## Work task
What do the entries below say? Restate them word for word.

## Exercise data
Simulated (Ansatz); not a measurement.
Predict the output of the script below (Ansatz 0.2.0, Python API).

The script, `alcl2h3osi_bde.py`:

## Exercise response
Simulated (Ansatz); not a measurement.
Predict the output of the script below (Ansatz 0.2.0, Python API).

The script, `alcl2h3osi_bde.py`:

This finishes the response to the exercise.